WORK INSTRUCTION: Return every record in full. Match each one exactly.

GIVEN RECORDS:
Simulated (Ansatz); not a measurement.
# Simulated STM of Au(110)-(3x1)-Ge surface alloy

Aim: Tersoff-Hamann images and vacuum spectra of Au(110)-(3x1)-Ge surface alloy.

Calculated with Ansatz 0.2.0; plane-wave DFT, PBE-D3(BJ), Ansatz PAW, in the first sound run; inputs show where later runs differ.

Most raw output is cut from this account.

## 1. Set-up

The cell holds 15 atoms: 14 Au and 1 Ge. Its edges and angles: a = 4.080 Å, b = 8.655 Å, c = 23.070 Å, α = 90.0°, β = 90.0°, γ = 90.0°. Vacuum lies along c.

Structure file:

ANSWER AREA:
Simulated (Ansatz); not a measurement.
# Simulated STM of Au(110)-(3x1)-Ge surface alloy

Aim: Tersoff-Hamann images and vacuum spectra of Au(110)-(3x1)-Ge surface alloy.

Calculated with Ansatz 0.2.0; plane-wave DFT, PBE-D3(BJ), Ansatz PAW, in the first sound run; inputs show where later runs differ.

Most raw output is cut from this account.

## 1. Set-up

The cell holds 15 atoms: 14 Au and 1 Ge. Its edges and angles: a = 4.080 Å, b = 8.655 Å, c = 23.070 Å, α = 90.0°, β = 90.0°, γ = 90.0°. Vacuum lies along c.

Structure file:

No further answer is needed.